> **TASK ITEM**
Reproduce this listing in full.

> **DATASET CONTENT**
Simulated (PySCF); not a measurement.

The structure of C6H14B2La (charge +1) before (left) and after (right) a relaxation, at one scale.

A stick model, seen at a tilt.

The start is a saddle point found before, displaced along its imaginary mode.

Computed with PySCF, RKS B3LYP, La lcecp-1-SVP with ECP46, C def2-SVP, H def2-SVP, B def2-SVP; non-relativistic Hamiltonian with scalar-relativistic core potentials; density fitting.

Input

> **WRITTEN RESPONSE**
Simulated (PySCF); not a measurement.

The structure of C6H14B2La (charge +1) before (left) and after (right) a relaxation, at one scale.

A stick model, seen at a tilt.

The start is a saddle point found before, displaced along its imaginary mode.

Computed with PySCF, RKS B3LYP, La lcecp-1-SVP with ECP46, C def2-SVP, H def2-SVP, B def2-SVP; non-relativistic Hamiltonian with scalar-relativistic core potentials; density fitting.

Input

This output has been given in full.